*** Opening Source data ***

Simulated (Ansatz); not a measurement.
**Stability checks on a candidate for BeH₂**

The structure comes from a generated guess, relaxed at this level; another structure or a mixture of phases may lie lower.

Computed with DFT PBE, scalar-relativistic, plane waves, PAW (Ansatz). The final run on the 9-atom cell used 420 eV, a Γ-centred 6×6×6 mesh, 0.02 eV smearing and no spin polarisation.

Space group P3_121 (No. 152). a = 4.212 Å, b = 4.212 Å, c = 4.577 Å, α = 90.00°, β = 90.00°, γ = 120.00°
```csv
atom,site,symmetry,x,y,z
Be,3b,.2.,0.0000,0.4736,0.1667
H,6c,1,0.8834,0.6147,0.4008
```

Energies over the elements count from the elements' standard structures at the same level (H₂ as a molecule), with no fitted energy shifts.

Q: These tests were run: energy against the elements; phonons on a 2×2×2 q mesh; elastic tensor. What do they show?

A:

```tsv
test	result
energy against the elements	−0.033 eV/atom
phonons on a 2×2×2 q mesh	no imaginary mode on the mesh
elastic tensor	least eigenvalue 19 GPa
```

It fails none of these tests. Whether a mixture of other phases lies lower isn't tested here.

*** Closing Source data ***

* **Required action**
In the reply, include exactly the lines from the beginning of the entries above through the line holding "The structure comes", and nothing besides.

* **Written solution**
Simulated (Ansatz); not a measurement.
**Stability checks on a candidate for BeH₂**

The structure comes from a generated guess, relaxed at this level; another structure or a mixture of phases may lie lower.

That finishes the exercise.